━━━━━━━━━━━━━━━━━━━━

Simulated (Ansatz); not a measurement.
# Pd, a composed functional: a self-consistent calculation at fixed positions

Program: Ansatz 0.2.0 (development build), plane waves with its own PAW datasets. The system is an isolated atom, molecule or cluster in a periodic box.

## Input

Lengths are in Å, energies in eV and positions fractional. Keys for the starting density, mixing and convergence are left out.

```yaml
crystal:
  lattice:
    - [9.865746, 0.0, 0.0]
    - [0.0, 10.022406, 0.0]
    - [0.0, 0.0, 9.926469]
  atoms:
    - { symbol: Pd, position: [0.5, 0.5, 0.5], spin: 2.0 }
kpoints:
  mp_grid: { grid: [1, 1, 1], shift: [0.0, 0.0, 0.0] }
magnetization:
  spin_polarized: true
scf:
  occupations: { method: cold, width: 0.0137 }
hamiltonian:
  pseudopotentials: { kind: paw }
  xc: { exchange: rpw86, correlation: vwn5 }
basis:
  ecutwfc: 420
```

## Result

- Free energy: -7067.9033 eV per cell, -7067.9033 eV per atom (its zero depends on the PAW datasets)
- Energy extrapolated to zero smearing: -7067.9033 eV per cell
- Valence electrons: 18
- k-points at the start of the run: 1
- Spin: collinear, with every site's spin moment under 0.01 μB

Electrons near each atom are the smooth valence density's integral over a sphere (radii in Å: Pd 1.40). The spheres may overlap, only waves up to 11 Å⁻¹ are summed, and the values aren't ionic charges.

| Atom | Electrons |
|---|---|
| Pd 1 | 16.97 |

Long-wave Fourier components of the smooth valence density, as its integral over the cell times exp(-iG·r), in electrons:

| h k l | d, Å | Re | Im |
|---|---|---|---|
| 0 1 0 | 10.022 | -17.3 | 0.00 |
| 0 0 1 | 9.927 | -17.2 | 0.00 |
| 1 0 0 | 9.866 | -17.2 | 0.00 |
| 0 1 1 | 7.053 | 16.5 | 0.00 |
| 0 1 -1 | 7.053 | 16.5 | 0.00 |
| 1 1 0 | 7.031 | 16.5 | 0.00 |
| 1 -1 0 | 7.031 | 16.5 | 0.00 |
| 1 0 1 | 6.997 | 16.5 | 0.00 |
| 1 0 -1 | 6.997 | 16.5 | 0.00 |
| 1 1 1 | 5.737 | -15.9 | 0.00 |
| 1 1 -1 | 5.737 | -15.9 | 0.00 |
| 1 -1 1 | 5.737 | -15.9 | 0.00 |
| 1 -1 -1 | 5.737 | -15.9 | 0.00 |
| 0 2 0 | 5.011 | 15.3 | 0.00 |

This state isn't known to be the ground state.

━━━━━━━━━━━━━━━━━━━━

**Activity**:
Using the data above, extract exactly the lines from the one that holds "# Pd, a composed" to the one that holds "- Spin: collinear, with", both ends included, and no others.

**Exercise output**:
# Pd, a composed functional: a self-consistent calculation at fixed positions

Program: Ansatz 0.2.0 (development build), plane waves with its own PAW datasets. The system is an isolated atom, molecule or cluster in a periodic box.

## Input

Lengths are in Å, energies in eV and positions fractional. Keys for the starting density, mixing and convergence are left out.

```yaml
crystal:
  lattice:
    - [9.865746, 0.0, 0.0]
    - [0.0, 10.022406, 0.0]
    - [0.0, 0.0, 9.926469]
  atoms:
    - { symbol: Pd, position: [0.5, 0.5, 0.5], spin: 2.0 }
kpoints:
  mp_grid: { grid: [1, 1, 1], shift: [0.0, 0.0, 0.0] }
magnetization:
  spin_polarized: true
scf:
  occupations: { method: cold, width: 0.0137 }
hamiltonian:
  pseudopotentials: { kind: paw }
  xc: { exchange: rpw86, correlation: vwn5 }
basis:
  ecutwfc: 420
```

## Result

- Free energy: -7067.9033 eV per cell, -7067.9033 eV per atom (its zero depends on the PAW datasets)
- Energy extrapolated to zero smearing: -7067.9033 eV per cell
- Valence electrons: 18
- k-points at the start of the run: 1
- Spin: collinear, with every site's spin moment under 0.01 μB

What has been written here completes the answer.